Segment Start: Supplied data
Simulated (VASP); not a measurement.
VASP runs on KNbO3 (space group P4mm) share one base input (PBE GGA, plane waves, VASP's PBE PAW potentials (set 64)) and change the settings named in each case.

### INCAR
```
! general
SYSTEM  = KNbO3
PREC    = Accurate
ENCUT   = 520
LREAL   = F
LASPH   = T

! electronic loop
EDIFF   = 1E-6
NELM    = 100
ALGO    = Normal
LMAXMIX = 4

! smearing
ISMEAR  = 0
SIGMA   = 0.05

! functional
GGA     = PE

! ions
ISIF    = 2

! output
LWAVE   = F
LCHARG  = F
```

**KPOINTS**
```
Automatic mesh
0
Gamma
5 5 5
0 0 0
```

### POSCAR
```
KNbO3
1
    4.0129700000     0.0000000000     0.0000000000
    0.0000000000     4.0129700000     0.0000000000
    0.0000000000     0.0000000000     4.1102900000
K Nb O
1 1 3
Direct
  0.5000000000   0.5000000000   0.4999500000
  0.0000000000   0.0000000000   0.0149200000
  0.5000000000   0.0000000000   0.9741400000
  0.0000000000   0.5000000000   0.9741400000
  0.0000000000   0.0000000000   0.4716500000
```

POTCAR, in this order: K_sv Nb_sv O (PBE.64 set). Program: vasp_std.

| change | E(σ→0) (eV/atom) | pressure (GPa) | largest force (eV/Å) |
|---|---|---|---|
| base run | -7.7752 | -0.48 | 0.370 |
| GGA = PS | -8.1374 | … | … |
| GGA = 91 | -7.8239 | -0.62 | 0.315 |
Segment End: Supplied data

### Requirement
Please copy, exactly as written, every line in the listing above from the line with "force (eV/Å) |" up to and including the line with "-8.1374 | … | … |".

### Task response
| change | E(σ→0) (eV/atom) | pressure (GPa) | largest force (eV/Å) |
|---|---|---|---|
| base run | -7.7752 | -0.48 | 0.370 |
| GGA = PS | -8.1374 | … | … |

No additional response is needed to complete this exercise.